▸ **Dataset excerpts**
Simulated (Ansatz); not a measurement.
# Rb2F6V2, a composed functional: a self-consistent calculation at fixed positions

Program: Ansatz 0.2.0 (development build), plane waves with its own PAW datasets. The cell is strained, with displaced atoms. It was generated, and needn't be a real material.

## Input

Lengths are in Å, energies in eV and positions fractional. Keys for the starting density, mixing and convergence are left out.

▸ **Task item**
Produce a word-for-word restatement of all the records.

▸ **Response box**
Simulated (Ansatz); not a measurement.
# Rb2F6V2, a composed functional: a self-consistent calculation at fixed positions

Program: Ansatz 0.2.0 (development build), plane waves with its own PAW datasets. The cell is strained, with displaced atoms. It was generated, and needn't be a real material.

## Input

Lengths are in Å, energies in eV and positions fractional. Keys for the starting density, mixing and convergence are left out.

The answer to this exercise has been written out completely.